WORK ITEM =
When you print the records, keep every line identical to the original.

SUPPLIED DATA =
▬▬▬▬▬▬

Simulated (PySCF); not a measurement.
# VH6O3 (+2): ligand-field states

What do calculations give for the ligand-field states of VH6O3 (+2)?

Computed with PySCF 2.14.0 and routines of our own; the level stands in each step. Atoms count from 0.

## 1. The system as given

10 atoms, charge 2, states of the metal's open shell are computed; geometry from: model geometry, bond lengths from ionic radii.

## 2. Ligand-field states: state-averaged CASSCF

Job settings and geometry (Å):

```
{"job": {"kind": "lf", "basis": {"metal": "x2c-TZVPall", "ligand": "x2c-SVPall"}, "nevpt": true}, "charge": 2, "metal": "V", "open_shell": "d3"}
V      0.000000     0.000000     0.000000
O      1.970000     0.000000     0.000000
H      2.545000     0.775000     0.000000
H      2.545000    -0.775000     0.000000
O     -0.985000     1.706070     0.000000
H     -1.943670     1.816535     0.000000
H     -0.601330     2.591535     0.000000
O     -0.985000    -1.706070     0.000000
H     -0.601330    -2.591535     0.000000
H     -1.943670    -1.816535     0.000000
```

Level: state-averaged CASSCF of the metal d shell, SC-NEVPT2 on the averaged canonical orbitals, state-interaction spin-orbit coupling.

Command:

▬▬▬▬▬▬

RESPONSE BOX =
Simulated (PySCF); not a measurement.
# VH6O3 (+2): ligand-field states

What do calculations give for the ligand-field states of VH6O3 (+2)?

Computed with PySCF 2.14.0 and routines of our own; the level stands in each step. Atoms count from 0.

## 1. The system as given

10 atoms, charge 2, states of the metal's open shell are computed; geometry from: model geometry, bond lengths from ionic radii.

## 2. Ligand-field states: state-averaged CASSCF

Job settings and geometry (Å):

```
{"job": {"kind": "lf", "basis": {"metal": "x2c-TZVPall", "ligand": "x2c-SVPall"}, "nevpt": true}, "charge": 2, "metal": "V", "open_shell": "d3"}
V      0.000000     0.000000     0.000000
O      1.970000     0.000000     0.000000
H      2.545000     0.775000     0.000000
H      2.545000    -0.775000     0.000000
O     -0.985000     1.706070     0.000000
H     -1.943670     1.816535     0.000000
H     -0.601330     2.591535     0.000000
O     -0.985000    -1.706070     0.000000
H     -0.601330    -2.591535     0.000000
H     -1.943670    -1.816535     0.000000
```

Level: state-averaged CASSCF of the metal d shell, SC-NEVPT2 on the averaged canonical orbitals, state-interaction spin-orbit coupling.

Command:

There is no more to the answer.